Input data Block Start
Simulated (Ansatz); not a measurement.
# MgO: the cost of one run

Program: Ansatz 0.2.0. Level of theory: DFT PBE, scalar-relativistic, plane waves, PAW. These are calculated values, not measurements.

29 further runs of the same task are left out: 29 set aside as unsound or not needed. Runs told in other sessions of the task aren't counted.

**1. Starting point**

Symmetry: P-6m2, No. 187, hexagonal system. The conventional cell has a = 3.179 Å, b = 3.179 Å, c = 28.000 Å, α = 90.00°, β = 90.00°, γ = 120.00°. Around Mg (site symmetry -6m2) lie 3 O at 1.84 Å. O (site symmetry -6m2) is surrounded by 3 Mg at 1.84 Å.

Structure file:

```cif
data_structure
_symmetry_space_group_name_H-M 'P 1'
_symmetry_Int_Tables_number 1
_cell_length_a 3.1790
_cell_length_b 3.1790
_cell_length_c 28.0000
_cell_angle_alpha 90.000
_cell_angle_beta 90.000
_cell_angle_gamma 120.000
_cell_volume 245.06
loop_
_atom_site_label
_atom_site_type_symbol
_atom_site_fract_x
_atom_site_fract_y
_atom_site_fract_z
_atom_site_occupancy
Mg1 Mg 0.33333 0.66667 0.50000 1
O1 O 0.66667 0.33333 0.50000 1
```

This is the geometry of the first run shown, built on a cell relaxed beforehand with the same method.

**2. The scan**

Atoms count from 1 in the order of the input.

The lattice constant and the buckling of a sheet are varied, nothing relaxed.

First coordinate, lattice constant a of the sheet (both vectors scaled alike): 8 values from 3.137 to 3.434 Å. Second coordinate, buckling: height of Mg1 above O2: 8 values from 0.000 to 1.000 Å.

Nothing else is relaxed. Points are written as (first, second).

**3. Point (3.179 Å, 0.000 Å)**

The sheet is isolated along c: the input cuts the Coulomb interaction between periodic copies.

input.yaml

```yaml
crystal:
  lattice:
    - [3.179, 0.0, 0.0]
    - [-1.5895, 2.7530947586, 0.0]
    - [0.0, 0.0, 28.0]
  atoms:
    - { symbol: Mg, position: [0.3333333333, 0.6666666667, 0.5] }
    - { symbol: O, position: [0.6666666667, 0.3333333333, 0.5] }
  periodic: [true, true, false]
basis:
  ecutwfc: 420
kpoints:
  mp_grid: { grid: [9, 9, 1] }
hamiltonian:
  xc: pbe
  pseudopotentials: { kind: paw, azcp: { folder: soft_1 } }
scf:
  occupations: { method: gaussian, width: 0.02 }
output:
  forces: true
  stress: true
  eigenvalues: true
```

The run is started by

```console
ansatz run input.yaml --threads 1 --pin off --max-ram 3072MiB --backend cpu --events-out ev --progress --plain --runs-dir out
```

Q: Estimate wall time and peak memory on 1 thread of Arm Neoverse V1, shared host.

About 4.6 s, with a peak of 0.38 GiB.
Input data Block End

> _Work instruction_: Could you write out, exactly as they stand, only the lines above that begin at the line with "The lattice constant" and stop after the line with "Q: Estimate wall"?

> _Written solution_:
The lattice constant and the buckling of a sheet are varied, nothing relaxed.

First coordinate, lattice constant a of the sheet (both vectors scaled alike): 8 values from 3.137 to 3.434 Å. Second coordinate, buckling: height of Mg1 above O2: 8 values from 0.000 to 1.000 Å.

Nothing else is relaxed. Points are written as (first, second).

**3. Point (3.179 Å, 0.000 Å)**

The sheet is isolated along c: the input cuts the Coulomb interaction between periodic copies.

input.yaml

```yaml
crystal:
  lattice:
    - [3.179, 0.0, 0.0]
    - [-1.5895, 2.7530947586, 0.0]
    - [0.0, 0.0, 28.0]
  atoms:
    - { symbol: Mg, position: [0.3333333333, 0.6666666667, 0.5] }
    - { symbol: O, position: [0.6666666667, 0.3333333333, 0.5] }
  periodic: [true, true, false]
basis:
  ecutwfc: 420
kpoints:
  mp_grid: { grid: [9, 9, 1] }
hamiltonian:
  xc: pbe
  pseudopotentials: { kind: paw, azcp: { folder: soft_1 } }
scf:
  occupations: { method: gaussian, width: 0.02 }
output:
  forces: true
  stress: true
  eigenvalues: true
```

The run is started by

```console
ansatz run input.yaml --threads 1 --pin off --max-ram 3072MiB --backend cpu --events-out ev --progress --plain --runs-dir out
```

Q: Estimate wall time and peak memory on 1 thread of Arm Neoverse V1, shared host.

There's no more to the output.